▶ [Required action]: Reproduce each line from the first in the data through the line that contains "- Cutoff: 500 eV" exactly; give nothing else.

▶ [Dataset entries]:
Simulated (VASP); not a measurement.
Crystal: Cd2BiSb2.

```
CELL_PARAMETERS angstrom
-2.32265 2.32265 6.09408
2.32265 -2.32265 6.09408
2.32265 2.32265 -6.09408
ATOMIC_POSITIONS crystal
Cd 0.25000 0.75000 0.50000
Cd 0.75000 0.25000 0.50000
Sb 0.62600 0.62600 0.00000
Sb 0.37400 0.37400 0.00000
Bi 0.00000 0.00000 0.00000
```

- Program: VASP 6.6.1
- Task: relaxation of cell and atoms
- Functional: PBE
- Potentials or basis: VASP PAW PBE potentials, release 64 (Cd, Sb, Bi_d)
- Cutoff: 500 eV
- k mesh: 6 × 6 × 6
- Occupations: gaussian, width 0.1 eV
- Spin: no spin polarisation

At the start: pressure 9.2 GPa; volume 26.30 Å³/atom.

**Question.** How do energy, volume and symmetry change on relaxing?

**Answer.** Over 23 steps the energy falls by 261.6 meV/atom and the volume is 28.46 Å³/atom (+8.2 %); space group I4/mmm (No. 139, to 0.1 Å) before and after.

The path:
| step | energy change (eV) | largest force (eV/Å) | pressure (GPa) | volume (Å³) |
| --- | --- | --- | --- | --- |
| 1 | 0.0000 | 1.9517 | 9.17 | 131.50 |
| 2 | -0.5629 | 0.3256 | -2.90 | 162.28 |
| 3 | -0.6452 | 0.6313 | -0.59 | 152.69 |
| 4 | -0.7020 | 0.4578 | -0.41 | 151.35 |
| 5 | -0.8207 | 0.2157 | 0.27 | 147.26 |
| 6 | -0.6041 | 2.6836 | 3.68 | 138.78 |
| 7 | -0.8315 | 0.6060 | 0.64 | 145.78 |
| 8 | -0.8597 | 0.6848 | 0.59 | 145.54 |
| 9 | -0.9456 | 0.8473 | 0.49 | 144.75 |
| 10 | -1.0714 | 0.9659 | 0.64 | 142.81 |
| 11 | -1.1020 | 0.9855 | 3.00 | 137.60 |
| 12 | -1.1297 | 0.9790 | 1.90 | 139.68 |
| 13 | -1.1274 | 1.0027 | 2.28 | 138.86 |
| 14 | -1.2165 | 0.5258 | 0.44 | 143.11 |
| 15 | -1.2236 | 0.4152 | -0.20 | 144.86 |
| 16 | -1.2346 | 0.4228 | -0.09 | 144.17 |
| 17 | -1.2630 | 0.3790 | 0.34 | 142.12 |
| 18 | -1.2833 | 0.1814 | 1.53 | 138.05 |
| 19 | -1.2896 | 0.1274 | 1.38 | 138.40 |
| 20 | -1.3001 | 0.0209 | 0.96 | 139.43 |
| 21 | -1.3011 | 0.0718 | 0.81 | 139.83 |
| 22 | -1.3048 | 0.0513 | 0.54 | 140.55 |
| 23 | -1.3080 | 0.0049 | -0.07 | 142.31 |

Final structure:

▶ [Your response]:
Simulated (VASP); not a measurement.
Crystal: Cd2BiSb2.

```
CELL_PARAMETERS angstrom
-2.32265 2.32265 6.09408
2.32265 -2.32265 6.09408
2.32265 2.32265 -6.09408
ATOMIC_POSITIONS crystal
Cd 0.25000 0.75000 0.50000
Cd 0.75000 0.25000 0.50000
Sb 0.62600 0.62600 0.00000
Sb 0.37400 0.37400 0.00000
Bi 0.00000 0.00000 0.00000
```

- Program: VASP 6.6.1
- Task: relaxation of cell and atoms
- Functional: PBE
- Potentials or basis: VASP PAW PBE potentials, release 64 (Cd, Sb, Bi_d)
- Cutoff: 500 eV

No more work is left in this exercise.